Work order => Every word of the listing should be reproduced without alteration.

* * * * * * *
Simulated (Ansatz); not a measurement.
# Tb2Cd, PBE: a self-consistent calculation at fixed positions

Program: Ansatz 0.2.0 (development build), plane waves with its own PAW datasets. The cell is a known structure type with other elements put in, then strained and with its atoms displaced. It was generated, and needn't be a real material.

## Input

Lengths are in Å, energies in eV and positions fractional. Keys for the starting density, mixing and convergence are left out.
* * * * * * *

Task result =>
Simulated (Ansatz); not a measurement.
# Tb2Cd, PBE: a self-consistent calculation at fixed positions

Program: Ansatz 0.2.0 (development build), plane waves with its own PAW datasets. The cell is a known structure type with other elements put in, then strained and with its atoms displaced. It was generated, and needn't be a real material.

## Input

Lengths are in Å, energies in eV and positions fractional. Keys for the starting density, mixing and convergence are left out.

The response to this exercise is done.